───
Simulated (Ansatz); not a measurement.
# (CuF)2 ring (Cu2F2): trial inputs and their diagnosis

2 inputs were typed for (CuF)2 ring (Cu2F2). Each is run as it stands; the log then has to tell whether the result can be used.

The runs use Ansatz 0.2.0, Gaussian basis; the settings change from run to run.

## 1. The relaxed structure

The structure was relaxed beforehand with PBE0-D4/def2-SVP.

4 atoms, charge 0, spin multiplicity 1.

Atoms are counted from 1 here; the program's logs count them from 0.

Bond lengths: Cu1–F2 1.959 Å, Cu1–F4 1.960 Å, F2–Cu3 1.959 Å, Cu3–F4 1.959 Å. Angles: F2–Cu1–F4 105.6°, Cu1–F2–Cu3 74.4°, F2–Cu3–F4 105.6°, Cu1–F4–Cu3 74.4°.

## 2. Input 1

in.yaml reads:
───

### Assignment
Would you write out the listing above exactly, in full?

### Your response
Simulated (Ansatz); not a measurement.
# (CuF)2 ring (Cu2F2): trial inputs and their diagnosis

2 inputs were typed for (CuF)2 ring (Cu2F2). Each is run as it stands; the log then has to tell whether the result can be used.

The runs use Ansatz 0.2.0, Gaussian basis; the settings change from run to run.

## 1. The relaxed structure

The structure was relaxed beforehand with PBE0-D4/def2-SVP.

4 atoms, charge 0, spin multiplicity 1.

Atoms are counted from 1 here; the program's logs count them from 0.

Bond lengths: Cu1–F2 1.959 Å, Cu1–F4 1.960 Å, F2–Cu3 1.959 Å, Cu3–F4 1.959 Å. Angles: F2–Cu1–F4 105.6°, Cu1–F2–Cu3 74.4°, F2–Cu3–F4 105.6°, Cu1–F4–Cu3 74.4°.

## 2. Input 1

in.yaml reads:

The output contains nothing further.